━━━━━━━━
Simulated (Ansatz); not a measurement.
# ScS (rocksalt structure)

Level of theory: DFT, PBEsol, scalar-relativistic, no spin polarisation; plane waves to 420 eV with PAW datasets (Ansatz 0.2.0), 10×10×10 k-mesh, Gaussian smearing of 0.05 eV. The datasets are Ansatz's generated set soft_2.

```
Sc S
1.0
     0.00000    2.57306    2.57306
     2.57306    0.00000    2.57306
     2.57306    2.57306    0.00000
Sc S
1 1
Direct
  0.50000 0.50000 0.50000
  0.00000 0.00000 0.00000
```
━━━━━━━━

WORK INSTRUCTION: Return each record exactly as given.

EXERCISE RESPONSE:
Simulated (Ansatz); not a measurement.
# ScS (rocksalt structure)

Level of theory: DFT, PBEsol, scalar-relativistic, no spin polarisation; plane waves to 420 eV with PAW datasets (Ansatz 0.2.0), 10×10×10 k-mesh, Gaussian smearing of 0.05 eV. The datasets are Ansatz's generated set soft_2.

```
Sc S
1.0
     0.00000    2.57306    2.57306
     2.57306    0.00000    2.57306
     2.57306    2.57306    0.00000
Sc S
1 1
Direct
  0.50000 0.50000 0.50000
  0.00000 0.00000 0.00000
```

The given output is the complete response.